Activity:
Transcribe exactly each line of the entries, from the opening line to the line with "The questions are", with both of those lines included.

-- -- --

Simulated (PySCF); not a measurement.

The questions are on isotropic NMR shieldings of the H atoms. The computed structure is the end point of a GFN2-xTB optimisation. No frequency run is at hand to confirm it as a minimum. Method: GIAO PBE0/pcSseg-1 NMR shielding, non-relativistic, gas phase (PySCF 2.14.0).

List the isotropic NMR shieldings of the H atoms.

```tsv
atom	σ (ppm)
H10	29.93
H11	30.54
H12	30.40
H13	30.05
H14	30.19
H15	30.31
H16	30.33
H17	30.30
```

-- -- --

Problem solution:
Simulated (PySCF); not a measurement.

The questions are on isotropic NMR shieldings of the H atoms. The computed structure is the end point of a GFN2-xTB optimisation. No frequency run is at hand to confirm it as a minimum. Method: GIAO PBE0/pcSseg-1 NMR shielding, non-relativistic, gas phase (PySCF 2.14.0).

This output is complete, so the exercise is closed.